Begin at the first line below and copy each line exactly, ending with the line where "## 1. The starting structure" appears.

Supplied records ▸
▼

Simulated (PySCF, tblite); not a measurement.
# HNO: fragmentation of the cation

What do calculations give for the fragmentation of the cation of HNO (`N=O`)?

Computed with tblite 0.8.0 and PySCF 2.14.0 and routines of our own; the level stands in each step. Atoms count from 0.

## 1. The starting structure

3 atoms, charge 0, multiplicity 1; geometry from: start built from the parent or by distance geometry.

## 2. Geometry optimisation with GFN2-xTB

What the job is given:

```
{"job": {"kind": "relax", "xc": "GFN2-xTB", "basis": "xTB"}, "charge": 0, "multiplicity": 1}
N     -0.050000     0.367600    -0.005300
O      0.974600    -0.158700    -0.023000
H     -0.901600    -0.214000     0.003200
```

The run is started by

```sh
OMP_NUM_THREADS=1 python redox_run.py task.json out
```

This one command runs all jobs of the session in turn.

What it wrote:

▲

Written solution ▸
Simulated (PySCF, tblite); not a measurement.
# HNO: fragmentation of the cation

What do calculations give for the fragmentation of the cation of HNO (`N=O`)?

Computed with tblite 0.8.0 and PySCF 2.14.0 and routines of our own; the level stands in each step. Atoms count from 0.

## 1. The starting structure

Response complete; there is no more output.